# EXERCISE
Word for word, repeat each line of the listing below.

# DATA TO EXAMINE
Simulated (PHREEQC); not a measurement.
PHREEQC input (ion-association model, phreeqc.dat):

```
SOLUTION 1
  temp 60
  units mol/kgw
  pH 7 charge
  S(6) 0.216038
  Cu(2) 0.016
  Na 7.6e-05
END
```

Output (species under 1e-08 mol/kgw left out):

# TASK RESPONSE
Simulated (PHREEQC); not a measurement.
PHREEQC input (ion-association model, phreeqc.dat):

```
SOLUTION 1
  temp 60
  units mol/kgw
  pH 7 charge
  S(6) 0.216038
  Cu(2) 0.016
  Na 7.6e-05
END
```

Output (species under 1e-08 mol/kgw left out):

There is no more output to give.